**ASSIGNED TASK:**
Up through the line that contains "This step: HSE06;", retype the entries exactly, beginning at the very first line.

[SUPPLIED RECORDS]

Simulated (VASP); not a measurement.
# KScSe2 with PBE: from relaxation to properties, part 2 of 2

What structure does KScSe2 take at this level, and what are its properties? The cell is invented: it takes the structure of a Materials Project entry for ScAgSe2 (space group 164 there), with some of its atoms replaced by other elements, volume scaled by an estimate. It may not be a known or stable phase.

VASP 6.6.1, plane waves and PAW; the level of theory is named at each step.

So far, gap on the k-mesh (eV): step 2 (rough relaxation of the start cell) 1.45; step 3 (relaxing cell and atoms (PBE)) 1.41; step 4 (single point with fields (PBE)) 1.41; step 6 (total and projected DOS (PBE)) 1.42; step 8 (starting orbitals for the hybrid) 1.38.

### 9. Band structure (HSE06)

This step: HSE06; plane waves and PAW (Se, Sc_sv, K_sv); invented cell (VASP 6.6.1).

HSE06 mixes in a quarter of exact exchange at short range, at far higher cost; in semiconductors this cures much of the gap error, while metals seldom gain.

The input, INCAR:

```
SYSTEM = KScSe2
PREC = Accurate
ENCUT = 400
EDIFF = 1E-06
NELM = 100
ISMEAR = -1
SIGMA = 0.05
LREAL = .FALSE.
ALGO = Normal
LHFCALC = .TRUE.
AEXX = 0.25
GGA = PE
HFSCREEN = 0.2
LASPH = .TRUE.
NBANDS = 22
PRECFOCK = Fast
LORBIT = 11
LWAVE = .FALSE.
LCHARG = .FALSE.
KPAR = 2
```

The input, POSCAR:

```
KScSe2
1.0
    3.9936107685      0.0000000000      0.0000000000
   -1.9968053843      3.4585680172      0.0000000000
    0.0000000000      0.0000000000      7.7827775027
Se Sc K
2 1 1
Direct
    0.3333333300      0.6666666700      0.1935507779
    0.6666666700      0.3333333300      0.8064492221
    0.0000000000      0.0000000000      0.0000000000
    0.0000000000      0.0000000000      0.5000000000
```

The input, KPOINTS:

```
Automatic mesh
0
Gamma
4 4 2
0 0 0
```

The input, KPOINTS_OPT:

[/SUPPLIED RECORDS]

**TASK ANSWER:**
Simulated (VASP); not a measurement.
# KScSe2 with PBE: from relaxation to properties, part 2 of 2

What structure does KScSe2 take at this level, and what are its properties? The cell is invented: it takes the structure of a Materials Project entry for ScAgSe2 (space group 164 there), with some of its atoms replaced by other elements, volume scaled by an estimate. It may not be a known or stable phase.

VASP 6.6.1, plane waves and PAW; the level of theory is named at each step.

So far, gap on the k-mesh (eV): step 2 (rough relaxation of the start cell) 1.45; step 3 (relaxing cell and atoms (PBE)) 1.41; step 4 (single point with fields (PBE)) 1.41; step 6 (total and projected DOS (PBE)) 1.42; step 8 (starting orbitals for the hybrid) 1.38.

### 9. Band structure (HSE06)

This step: HSE06; plane waves and PAW (Se, Sc_sv, K_sv); invented cell (VASP 6.6.1).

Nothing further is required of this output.